§ SUPPLIED DATA:
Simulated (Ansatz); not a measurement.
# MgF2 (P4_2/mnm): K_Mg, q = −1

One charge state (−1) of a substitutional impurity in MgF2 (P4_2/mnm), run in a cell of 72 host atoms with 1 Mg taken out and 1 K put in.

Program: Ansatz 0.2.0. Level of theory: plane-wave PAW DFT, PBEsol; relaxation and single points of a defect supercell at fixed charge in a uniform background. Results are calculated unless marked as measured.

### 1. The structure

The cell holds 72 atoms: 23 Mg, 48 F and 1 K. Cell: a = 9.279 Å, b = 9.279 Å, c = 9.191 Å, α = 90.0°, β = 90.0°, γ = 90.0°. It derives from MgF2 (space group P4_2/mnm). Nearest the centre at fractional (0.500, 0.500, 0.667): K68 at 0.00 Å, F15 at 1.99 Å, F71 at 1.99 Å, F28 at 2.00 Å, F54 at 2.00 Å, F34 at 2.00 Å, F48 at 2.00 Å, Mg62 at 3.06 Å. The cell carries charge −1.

§ WORK INSTRUCTION: Repeat the entries above exactly, from the first line through the line containing "### 1. The structure".

§ PROBLEM SOLUTION:
Simulated (Ansatz); not a measurement.
# MgF2 (P4_2/mnm): K_Mg, q = −1

One charge state (−1) of a substitutional impurity in MgF2 (P4_2/mnm), run in a cell of 72 host atoms with 1 Mg taken out and 1 K put in.

Program: Ansatz 0.2.0. Level of theory: plane-wave PAW DFT, PBEsol; relaxation and single points of a defect supercell at fixed charge in a uniform background. Results are calculated unless marked as measured.

### 1. The structure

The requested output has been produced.